Work instruction:
Your output should consist of every record, copied exactly.

Entries shown:
※ ※ ※
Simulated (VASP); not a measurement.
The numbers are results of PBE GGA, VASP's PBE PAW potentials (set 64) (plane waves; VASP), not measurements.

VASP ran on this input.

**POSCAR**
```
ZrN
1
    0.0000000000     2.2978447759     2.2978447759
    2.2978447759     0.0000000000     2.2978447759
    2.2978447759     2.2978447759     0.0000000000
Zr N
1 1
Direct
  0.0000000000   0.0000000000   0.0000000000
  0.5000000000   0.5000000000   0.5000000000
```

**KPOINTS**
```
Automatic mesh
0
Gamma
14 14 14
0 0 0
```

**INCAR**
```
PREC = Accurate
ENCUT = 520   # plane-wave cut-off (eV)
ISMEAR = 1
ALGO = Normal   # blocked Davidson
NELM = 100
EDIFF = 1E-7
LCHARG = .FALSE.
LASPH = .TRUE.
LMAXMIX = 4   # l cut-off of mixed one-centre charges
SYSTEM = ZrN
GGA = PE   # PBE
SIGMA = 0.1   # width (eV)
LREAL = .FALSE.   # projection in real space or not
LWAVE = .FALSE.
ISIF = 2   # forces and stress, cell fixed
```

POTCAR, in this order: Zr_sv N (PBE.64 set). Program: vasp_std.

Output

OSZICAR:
※ ※ ※

Result:
Simulated (VASP); not a measurement.
The numbers are results of PBE GGA, VASP's PBE PAW potentials (set 64) (plane waves; VASP), not measurements.

VASP ran on this input.

**POSCAR**
```
ZrN
1
    0.0000000000     2.2978447759     2.2978447759
    2.2978447759     0.0000000000     2.2978447759
    2.2978447759     2.2978447759     0.0000000000
Zr N
1 1
Direct
  0.0000000000   0.0000000000   0.0000000000
  0.5000000000   0.5000000000   0.5000000000
```

**KPOINTS**
```
Automatic mesh
0
Gamma
14 14 14
0 0 0
```

**INCAR**
```
PREC = Accurate
ENCUT = 520   # plane-wave cut-off (eV)
ISMEAR = 1
ALGO = Normal   # blocked Davidson
NELM = 100
EDIFF = 1E-7
LCHARG = .FALSE.
LASPH = .TRUE.
LMAXMIX = 4   # l cut-off of mixed one-centre charges
SYSTEM = ZrN
GGA = PE   # PBE
SIGMA = 0.1   # width (eV)
LREAL = .FALSE.   # projection in real space or not
LWAVE = .FALSE.
ISIF = 2   # forces and stress, cell fixed
```

POTCAR, in this order: Zr_sv N (PBE.64 set). Program: vasp_std.

Output

OSZICAR:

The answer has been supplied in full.